Start of Information shown
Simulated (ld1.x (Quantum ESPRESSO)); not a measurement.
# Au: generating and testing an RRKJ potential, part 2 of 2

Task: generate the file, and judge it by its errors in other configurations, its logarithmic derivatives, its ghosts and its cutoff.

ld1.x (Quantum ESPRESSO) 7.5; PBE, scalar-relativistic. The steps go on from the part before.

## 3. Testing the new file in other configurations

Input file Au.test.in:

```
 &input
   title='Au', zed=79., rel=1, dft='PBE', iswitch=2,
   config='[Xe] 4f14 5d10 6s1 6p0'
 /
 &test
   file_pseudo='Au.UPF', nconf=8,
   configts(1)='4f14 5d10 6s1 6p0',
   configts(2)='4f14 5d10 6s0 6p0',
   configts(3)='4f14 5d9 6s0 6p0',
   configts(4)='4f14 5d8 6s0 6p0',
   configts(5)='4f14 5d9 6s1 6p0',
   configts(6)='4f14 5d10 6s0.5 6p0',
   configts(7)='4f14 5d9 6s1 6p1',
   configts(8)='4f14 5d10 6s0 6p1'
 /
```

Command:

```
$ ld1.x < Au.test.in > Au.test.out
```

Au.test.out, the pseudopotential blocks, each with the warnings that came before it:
End of Information shown

◆ Work order
Begin with the top line of the material and go as far as the line with "ld1.x (Quantum ESPRESSO) 7.5;". Set down those lines exactly, both ends included, and nothing more.

◆ Written reply
Simulated (ld1.x (Quantum ESPRESSO)); not a measurement.
# Au: generating and testing an RRKJ potential, part 2 of 2

Task: generate the file, and judge it by its errors in other configurations, its logarithmic derivatives, its ghosts and its cutoff.

ld1.x (Quantum ESPRESSO) 7.5; PBE, scalar-relativistic. The steps go on from the part before.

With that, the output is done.